═══ Material supplied

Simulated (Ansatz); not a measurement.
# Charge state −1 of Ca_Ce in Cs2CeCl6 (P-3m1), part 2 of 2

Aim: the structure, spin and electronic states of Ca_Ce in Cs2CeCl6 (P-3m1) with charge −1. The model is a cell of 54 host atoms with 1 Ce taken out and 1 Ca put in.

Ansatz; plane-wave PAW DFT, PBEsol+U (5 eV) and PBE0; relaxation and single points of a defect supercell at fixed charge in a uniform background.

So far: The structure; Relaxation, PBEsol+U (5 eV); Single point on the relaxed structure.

══════

● Work request
Copy out every record exactly; leave nothing out.

● Written reply
Simulated (Ansatz); not a measurement.
# Charge state −1 of Ca_Ce in Cs2CeCl6 (P-3m1), part 2 of 2

Aim: the structure, spin and electronic states of Ca_Ce in Cs2CeCl6 (P-3m1) with charge −1. The model is a cell of 54 host atoms with 1 Ce taken out and 1 Ca put in.

Ansatz; plane-wave PAW DFT, PBEsol+U (5 eV) and PBE0; relaxation and single points of a defect supercell at fixed charge in a uniform background.

So far: The structure; Relaxation, PBEsol+U (5 eV); Single point on the relaxed structure.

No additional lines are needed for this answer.